[[ Provided data, beginning ]]

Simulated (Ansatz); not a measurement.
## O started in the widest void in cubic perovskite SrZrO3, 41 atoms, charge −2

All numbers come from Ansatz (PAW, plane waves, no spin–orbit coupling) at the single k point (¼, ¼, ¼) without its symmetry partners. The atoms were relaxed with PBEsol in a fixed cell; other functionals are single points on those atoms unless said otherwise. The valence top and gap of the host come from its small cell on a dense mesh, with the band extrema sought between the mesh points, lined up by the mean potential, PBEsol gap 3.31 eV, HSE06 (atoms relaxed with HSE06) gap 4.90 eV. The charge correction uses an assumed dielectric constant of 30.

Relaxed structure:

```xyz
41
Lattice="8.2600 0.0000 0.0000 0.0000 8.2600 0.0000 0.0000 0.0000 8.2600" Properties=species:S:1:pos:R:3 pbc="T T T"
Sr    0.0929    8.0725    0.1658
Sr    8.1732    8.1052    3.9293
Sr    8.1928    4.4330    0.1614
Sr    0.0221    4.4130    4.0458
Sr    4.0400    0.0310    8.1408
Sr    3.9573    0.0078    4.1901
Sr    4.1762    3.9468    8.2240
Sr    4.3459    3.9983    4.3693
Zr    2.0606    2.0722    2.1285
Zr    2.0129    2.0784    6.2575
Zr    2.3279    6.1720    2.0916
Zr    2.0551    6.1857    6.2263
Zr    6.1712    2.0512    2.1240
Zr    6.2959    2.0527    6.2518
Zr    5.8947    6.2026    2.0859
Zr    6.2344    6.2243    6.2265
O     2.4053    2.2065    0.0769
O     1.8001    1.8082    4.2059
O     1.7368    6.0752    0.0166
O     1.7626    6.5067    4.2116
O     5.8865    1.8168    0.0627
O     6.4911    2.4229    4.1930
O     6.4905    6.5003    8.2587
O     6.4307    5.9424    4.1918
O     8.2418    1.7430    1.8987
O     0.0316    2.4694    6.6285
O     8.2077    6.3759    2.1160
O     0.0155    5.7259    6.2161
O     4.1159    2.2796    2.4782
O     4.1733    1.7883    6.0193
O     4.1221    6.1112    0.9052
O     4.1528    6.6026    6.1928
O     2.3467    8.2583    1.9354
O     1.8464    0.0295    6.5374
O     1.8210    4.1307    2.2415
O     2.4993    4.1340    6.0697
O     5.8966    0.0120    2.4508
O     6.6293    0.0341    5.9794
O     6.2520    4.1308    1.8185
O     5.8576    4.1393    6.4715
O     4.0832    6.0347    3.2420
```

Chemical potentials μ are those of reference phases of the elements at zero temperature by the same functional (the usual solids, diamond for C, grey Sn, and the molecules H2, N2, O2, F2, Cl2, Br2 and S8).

[[ Provided data, end ]]

## Work instruction
In your reply, restate exactly the lines from the start of the records above through the line holding "## O started", including both, and nothing else.

## Exercise response
Simulated (Ansatz); not a measurement.
## O started in the widest void in cubic perovskite SrZrO3, 41 atoms, charge −2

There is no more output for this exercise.